Exercise → Repeat the records below line by line, exactly, finishing on the line that contains "Hardware: 1 CPU thread, shared host.".

[Supplied material — start]

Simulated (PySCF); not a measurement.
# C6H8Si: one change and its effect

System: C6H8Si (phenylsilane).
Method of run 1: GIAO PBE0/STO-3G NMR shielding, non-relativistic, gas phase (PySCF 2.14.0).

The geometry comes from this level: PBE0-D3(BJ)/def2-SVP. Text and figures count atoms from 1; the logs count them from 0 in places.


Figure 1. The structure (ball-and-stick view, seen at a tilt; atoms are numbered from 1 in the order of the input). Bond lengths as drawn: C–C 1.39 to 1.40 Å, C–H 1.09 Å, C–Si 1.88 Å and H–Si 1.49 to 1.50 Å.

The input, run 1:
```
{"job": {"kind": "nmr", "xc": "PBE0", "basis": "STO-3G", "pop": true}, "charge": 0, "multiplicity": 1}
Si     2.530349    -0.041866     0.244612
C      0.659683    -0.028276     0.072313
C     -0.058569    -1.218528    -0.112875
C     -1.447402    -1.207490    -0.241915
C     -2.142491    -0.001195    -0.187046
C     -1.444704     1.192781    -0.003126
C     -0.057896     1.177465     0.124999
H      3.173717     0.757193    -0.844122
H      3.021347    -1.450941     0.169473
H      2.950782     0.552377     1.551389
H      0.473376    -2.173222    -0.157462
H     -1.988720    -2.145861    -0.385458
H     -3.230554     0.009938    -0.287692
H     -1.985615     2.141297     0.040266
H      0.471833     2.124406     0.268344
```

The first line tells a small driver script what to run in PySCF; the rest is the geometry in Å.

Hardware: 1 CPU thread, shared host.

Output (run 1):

[Supplied material — finish]

Exercise answer →
Simulated (PySCF); not a measurement.
# C6H8Si: one change and its effect

System: C6H8Si (phenylsilane).
Method of run 1: GIAO PBE0/STO-3G NMR shielding, non-relativistic, gas phase (PySCF 2.14.0).

The geometry comes from this level: PBE0-D3(BJ)/def2-SVP. Text and figures count atoms from 1; the logs count them from 0 in places.


Figure 1. The structure (ball-and-stick view, seen at a tilt; atoms are numbered from 1 in the order of the input). Bond lengths as drawn: C–C 1.39 to 1.40 Å, C–H 1.09 Å, C–Si 1.88 Å and H–Si 1.49 to 1.50 Å.

The input, run 1:
```
{"job": {"kind": "nmr", "xc": "PBE0", "basis": "STO-3G", "pop": true}, "charge": 0, "multiplicity": 1}
Si     2.530349    -0.041866     0.244612
C      0.659683    -0.028276     0.072313
C     -0.058569    -1.218528    -0.112875
C     -1.447402    -1.207490    -0.241915
C     -2.142491    -0.001195    -0.187046
C     -1.444704     1.192781    -0.003126
C     -0.057896     1.177465     0.124999
H      3.173717     0.757193    -0.844122
H      3.021347    -1.450941     0.169473
H      2.950782     0.552377     1.551389
H      0.473376    -2.173222    -0.157462
H     -1.988720    -2.145861    -0.385458
H     -3.230554     0.009938    -0.287692
H     -1.985615     2.141297     0.040266
H      0.471833     2.124406     0.268344
```

The first line tells a small driver script what to run in PySCF; the rest is the geometry in Å.

Hardware: 1 CPU thread, shared host.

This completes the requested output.